*** Opening of Source material ***

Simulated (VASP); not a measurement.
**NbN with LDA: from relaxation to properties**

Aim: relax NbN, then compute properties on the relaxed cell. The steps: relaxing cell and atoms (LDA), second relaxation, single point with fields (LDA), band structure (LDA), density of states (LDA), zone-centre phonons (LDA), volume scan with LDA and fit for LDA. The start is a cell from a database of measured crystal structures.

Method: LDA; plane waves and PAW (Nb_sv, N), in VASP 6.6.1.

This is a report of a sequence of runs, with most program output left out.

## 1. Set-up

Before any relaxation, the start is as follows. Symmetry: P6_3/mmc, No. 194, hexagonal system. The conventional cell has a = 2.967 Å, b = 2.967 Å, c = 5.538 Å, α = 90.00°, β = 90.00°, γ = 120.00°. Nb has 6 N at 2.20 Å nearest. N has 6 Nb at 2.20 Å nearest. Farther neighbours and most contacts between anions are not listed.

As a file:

*** Close of Source material ***

• Action item
Output the entire listing above without leaving out or altering anything.

• Answer section
Simulated (VASP); not a measurement.
**NbN with LDA: from relaxation to properties**

Aim: relax NbN, then compute properties on the relaxed cell. The steps: relaxing cell and atoms (LDA), second relaxation, single point with fields (LDA), band structure (LDA), density of states (LDA), zone-centre phonons (LDA), volume scan with LDA and fit for LDA. The start is a cell from a database of measured crystal structures.

Method: LDA; plane waves and PAW (Nb_sv, N), in VASP 6.6.1.

This is a report of a sequence of runs, with most program output left out.

## 1. Set-up

Before any relaxation, the start is as follows. Symmetry: P6_3/mmc, No. 194, hexagonal system. The conventional cell has a = 2.967 Å, b = 2.967 Å, c = 5.538 Å, α = 90.00°, β = 90.00°, γ = 120.00°. Nb has 6 N at 2.20 Å nearest. N has 6 Nb at 2.20 Å nearest. Farther neighbours and most contacts between anions are not listed.

As a file:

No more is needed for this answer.